■ Material shown
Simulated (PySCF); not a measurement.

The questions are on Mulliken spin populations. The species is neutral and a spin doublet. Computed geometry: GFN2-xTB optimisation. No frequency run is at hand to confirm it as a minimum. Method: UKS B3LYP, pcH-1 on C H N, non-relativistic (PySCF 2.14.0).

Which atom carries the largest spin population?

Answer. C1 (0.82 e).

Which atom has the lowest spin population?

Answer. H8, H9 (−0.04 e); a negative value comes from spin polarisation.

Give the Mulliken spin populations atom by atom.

■ Exercise
Include the first line of the listing, the line with "Answer. H8, H9", and every line between them, each repeated exactly, and output only those.

■ Answer section
Simulated (PySCF); not a measurement.

The questions are on Mulliken spin populations. The species is neutral and a spin doublet. Computed geometry: GFN2-xTB optimisation. No frequency run is at hand to confirm it as a minimum. Method: UKS B3LYP, pcH-1 on C H N, non-relativistic (PySCF 2.14.0).

Which atom carries the largest spin population?

Answer. C1 (0.82 e).

Which atom has the lowest spin population?

Answer. H8, H9 (−0.04 e); a negative value comes from spin polarisation.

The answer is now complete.